- **Brief**
Give again, word for word, each line below starting at the one that contains "# CsHgBr₃: a" and ending at the one that contains "CsHgBr₃ (space group".

_____

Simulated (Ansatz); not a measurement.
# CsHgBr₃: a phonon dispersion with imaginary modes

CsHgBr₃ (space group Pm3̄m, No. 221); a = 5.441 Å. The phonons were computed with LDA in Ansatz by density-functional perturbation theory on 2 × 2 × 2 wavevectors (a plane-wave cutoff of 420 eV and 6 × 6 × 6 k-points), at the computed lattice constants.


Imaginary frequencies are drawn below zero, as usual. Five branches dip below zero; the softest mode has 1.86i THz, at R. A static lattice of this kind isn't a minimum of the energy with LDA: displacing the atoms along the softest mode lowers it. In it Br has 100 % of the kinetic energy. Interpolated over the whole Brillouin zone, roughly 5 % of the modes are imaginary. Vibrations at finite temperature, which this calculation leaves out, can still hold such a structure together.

_____

- **Written reply**
# CsHgBr₃: a phonon dispersion with imaginary modes

CsHgBr₃ (space group Pm3̄m, No. 221); a = 5.441 Å. The phonons were computed with LDA in Ansatz by density-functional perturbation theory on 2 × 2 × 2 wavevectors (a plane-wave cutoff of 420 eV and 6 × 6 × 6 k-points), at the computed lattice constants.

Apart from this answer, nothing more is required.